Material shown:
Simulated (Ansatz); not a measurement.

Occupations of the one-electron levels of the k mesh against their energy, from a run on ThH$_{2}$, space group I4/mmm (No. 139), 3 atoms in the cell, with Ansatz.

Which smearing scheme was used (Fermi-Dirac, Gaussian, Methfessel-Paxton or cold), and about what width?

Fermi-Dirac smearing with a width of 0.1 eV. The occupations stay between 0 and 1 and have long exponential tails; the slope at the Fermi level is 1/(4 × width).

Assignment: Copy out the material above in full so that every line matches the original.

Written solution:
Simulated (Ansatz); not a measurement.

Occupations of the one-electron levels of the k mesh against their energy, from a run on ThH$_{2}$, space group I4/mmm (No. 139), 3 atoms in the cell, with Ansatz.

Which smearing scheme was used (Fermi-Dirac, Gaussian, Methfessel-Paxton or cold), and about what width?

Fermi-Dirac smearing with a width of 0.1 eV. The occupations stay between 0 and 1 and have long exponential tails; the slope at the Fermi level is 1/(4 × width).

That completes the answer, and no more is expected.